**Work item**
Exact copies of the records below are required.

Start of Block

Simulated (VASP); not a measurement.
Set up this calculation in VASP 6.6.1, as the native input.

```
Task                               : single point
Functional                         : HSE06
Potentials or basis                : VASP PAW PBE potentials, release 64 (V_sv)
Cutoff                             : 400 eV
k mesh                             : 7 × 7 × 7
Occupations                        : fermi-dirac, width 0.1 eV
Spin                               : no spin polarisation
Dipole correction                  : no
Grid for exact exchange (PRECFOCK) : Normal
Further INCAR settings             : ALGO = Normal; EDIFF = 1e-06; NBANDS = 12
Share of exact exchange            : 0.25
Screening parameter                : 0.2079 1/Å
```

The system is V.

End of Block

**Response area**
Simulated (VASP); not a measurement.
Set up this calculation in VASP 6.6.1, as the native input.

```
Task                               : single point
Functional                         : HSE06
Potentials or basis                : VASP PAW PBE potentials, release 64 (V_sv)
Cutoff                             : 400 eV
k mesh                             : 7 × 7 × 7
Occupations                        : fermi-dirac, width 0.1 eV
Spin                               : no spin polarisation
Dipole correction                  : no
Grid for exact exchange (PRECFOCK) : Normal
Further INCAR settings             : ALGO = Normal; EDIFF = 1e-06; NBANDS = 12
Share of exact exchange            : 0.25
Screening parameter                : 0.2079 1/Å
```

The system is V.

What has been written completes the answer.